BEGIN Dataset

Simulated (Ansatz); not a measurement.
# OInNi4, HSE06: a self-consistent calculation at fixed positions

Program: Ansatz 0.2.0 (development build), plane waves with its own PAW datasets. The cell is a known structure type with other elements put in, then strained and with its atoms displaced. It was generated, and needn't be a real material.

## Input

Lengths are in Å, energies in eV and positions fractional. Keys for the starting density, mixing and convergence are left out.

END Dataset

__Required action__: Repeat the data. Leave nothing out and change nothing.

__Solution__:
Simulated (Ansatz); not a measurement.
# OInNi4, HSE06: a self-consistent calculation at fixed positions

Program: Ansatz 0.2.0 (development build), plane waves with its own PAW datasets. The cell is a known structure type with other elements put in, then strained and with its atoms displaced. It was generated, and needn't be a real material.

## Input

Lengths are in Å, energies in eV and positions fractional. Keys for the starting density, mixing and convergence are left out.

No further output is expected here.